WORK TASK: Even where a record seems odd, copy it exactly as it appears below.

RECORD SET:
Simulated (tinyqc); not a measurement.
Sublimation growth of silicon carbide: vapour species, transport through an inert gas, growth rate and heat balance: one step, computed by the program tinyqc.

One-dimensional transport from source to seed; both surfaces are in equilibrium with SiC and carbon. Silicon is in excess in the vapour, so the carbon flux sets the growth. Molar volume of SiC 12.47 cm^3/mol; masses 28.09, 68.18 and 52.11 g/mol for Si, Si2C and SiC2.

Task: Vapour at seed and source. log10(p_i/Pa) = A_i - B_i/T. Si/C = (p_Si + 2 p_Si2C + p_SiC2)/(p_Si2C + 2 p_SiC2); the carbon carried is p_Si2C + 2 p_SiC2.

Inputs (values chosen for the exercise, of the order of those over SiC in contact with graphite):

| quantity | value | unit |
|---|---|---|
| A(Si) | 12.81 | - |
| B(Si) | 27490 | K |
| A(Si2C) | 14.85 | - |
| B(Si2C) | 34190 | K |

TASK ANSWER:
Simulated (tinyqc); not a measurement.
Sublimation growth of silicon carbide: vapour species, transport through an inert gas, growth rate and heat balance: one step, computed by the program tinyqc.

One-dimensional transport from source to seed; both surfaces are in equilibrium with SiC and carbon. Silicon is in excess in the vapour, so the carbon flux sets the growth. Molar volume of SiC 12.47 cm^3/mol; masses 28.09, 68.18 and 52.11 g/mol for Si, Si2C and SiC2.

Task: Vapour at seed and source. log10(p_i/Pa) = A_i - B_i/T. Si/C = (p_Si + 2 p_Si2C + p_SiC2)/(p_Si2C + 2 p_SiC2); the carbon carried is p_Si2C + 2 p_SiC2.

Inputs (values chosen for the exercise, of the order of those over SiC in contact with graphite):

| quantity | value | unit |
|---|---|---|
| A(Si) | 12.81 | - |
| B(Si) | 27490 | K |
| A(Si2C) | 14.85 | - |
| B(Si2C) | 34190 | K |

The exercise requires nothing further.